## Input data
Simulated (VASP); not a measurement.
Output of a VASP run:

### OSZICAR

## Work item
Print every entry exactly as written.

## Reply
Simulated (VASP); not a measurement.
Output of a VASP run:

### OSZICAR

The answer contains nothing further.